__________

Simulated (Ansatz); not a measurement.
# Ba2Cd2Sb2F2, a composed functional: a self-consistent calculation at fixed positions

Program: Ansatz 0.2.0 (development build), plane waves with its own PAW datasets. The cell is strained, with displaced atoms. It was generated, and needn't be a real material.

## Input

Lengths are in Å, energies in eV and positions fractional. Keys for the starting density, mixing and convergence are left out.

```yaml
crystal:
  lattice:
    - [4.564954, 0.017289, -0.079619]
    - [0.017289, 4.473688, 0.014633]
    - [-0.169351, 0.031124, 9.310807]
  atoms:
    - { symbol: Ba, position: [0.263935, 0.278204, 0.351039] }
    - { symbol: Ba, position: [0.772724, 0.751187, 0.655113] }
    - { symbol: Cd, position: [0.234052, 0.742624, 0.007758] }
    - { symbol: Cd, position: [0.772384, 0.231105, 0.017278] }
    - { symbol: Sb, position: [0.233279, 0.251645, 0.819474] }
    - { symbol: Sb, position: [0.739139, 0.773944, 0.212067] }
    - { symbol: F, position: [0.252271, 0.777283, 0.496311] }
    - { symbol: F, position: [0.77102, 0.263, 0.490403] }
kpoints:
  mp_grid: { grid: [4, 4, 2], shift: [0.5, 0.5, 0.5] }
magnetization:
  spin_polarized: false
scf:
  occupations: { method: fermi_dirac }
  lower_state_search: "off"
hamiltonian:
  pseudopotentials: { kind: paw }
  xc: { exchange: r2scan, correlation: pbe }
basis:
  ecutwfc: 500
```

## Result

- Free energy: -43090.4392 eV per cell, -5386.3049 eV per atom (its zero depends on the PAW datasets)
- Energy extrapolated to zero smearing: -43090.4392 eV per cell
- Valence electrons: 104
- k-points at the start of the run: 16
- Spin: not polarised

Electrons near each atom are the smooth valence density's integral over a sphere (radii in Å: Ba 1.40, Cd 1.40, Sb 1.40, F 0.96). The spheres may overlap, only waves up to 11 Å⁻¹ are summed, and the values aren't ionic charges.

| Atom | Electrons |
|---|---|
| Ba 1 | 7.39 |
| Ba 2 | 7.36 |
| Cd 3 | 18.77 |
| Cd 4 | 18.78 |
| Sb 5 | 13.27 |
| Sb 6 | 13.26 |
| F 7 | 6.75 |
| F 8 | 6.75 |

__________

(Assigned task) Repeat every line of the data word for word until you have repeated the line that contains "- k-points at the start of the run: 16", which is the last one to include.

(Answer section)
Simulated (Ansatz); not a measurement.
# Ba2Cd2Sb2F2, a composed functional: a self-consistent calculation at fixed positions

Program: Ansatz 0.2.0 (development build), plane waves with its own PAW datasets. The cell is strained, with displaced atoms. It was generated, and needn't be a real material.

## Input

Lengths are in Å, energies in eV and positions fractional. Keys for the starting density, mixing and convergence are left out.

```yaml
crystal:
  lattice:
    - [4.564954, 0.017289, -0.079619]
    - [0.017289, 4.473688, 0.014633]
    - [-0.169351, 0.031124, 9.310807]
  atoms:
    - { symbol: Ba, position: [0.263935, 0.278204, 0.351039] }
    - { symbol: Ba, position: [0.772724, 0.751187, 0.655113] }
    - { symbol: Cd, position: [0.234052, 0.742624, 0.007758] }
    - { symbol: Cd, position: [0.772384, 0.231105, 0.017278] }
    - { symbol: Sb, position: [0.233279, 0.251645, 0.819474] }
    - { symbol: Sb, position: [0.739139, 0.773944, 0.212067] }
    - { symbol: F, position: [0.252271, 0.777283, 0.496311] }
    - { symbol: F, position: [0.77102, 0.263, 0.490403] }
kpoints:
  mp_grid: { grid: [4, 4, 2], shift: [0.5, 0.5, 0.5] }
magnetization:
  spin_polarized: false
scf:
  occupations: { method: fermi_dirac }
  lower_state_search: "off"
hamiltonian:
  pseudopotentials: { kind: paw }
  xc: { exchange: r2scan, correlation: pbe }
basis:
  ecutwfc: 500
```

## Result

- Free energy: -43090.4392 eV per cell, -5386.3049 eV per atom (its zero depends on the PAW datasets)
- Energy extrapolated to zero smearing: -43090.4392 eV per cell
- Valence electrons: 104
- k-points at the start of the run: 16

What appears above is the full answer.